DATASET EXTRACT: Begin

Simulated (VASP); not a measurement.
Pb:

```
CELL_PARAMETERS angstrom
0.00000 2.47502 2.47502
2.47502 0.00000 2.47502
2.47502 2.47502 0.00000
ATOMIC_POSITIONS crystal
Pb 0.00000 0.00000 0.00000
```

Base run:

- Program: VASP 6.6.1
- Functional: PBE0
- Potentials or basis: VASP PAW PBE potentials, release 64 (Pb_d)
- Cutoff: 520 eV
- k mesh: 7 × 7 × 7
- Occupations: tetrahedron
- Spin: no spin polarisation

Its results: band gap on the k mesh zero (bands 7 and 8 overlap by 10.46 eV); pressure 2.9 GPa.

DATASET EXTRACT: End

Give back the entire listing, line for line, exactly as it stands.

Simulated (VASP); not a measurement.
Pb:

```
CELL_PARAMETERS angstrom
0.00000 2.47502 2.47502
2.47502 0.00000 2.47502
2.47502 2.47502 0.00000
ATOMIC_POSITIONS crystal
Pb 0.00000 0.00000 0.00000
```

Base run:

- Program: VASP 6.6.1
- Functional: PBE0
- Potentials or basis: VASP PAW PBE potentials, release 64 (Pb_d)
- Cutoff: 520 eV
- k mesh: 7 × 7 × 7
- Occupations: tetrahedron
- Spin: no spin polarisation

Its results: band gap on the k mesh zero (bands 7 and 8 overlap by 10.46 eV); pressure 2.9 GPa.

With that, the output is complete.